*** Dataset ***

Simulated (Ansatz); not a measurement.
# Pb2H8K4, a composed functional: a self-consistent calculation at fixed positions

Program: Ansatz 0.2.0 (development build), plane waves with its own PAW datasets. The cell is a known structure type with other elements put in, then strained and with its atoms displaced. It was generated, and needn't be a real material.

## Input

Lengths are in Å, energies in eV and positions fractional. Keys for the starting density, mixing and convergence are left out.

*** End of Dataset ***

Reproduce every line of the entries above, unchanged, from the very first one down to and including the line containing "# Pb2H8K4, a".

§ Answer area:
Simulated (Ansatz); not a measurement.
# Pb2H8K4, a composed functional: a self-consistent calculation at fixed positions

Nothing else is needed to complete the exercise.